§ **Record set**:
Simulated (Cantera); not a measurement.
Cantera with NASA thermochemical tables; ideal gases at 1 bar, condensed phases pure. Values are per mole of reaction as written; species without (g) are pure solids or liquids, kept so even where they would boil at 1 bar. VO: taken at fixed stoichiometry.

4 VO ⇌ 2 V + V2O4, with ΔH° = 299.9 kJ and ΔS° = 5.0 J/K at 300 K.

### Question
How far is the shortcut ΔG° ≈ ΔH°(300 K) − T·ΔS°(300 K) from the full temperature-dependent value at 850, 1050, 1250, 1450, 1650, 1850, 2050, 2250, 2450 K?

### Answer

§ **Assigned task**:
If a line falls between the first line of the records and the line containing "How far is the", inclusive, repeat it exactly; leave out all others.

§ **Exercise response**:
Simulated (Cantera); not a measurement.
Cantera with NASA thermochemical tables; ideal gases at 1 bar, condensed phases pure. Values are per mole of reaction as written; species without (g) are pure solids or liquids, kept so even where they would boil at 1 bar. VO: taken at fixed stoichiometry.

4 VO ⇌ 2 V + V2O4, with ΔH° = 299.9 kJ and ΔS° = 5.0 J/K at 300 K.

### Question
How far is the shortcut ΔG° ≈ ΔH°(300 K) − T·ΔS°(300 K) from the full temperature-dependent value at 850, 1050, 1250, 1450, 1650, 1850, 2050, 2250, 2450 K?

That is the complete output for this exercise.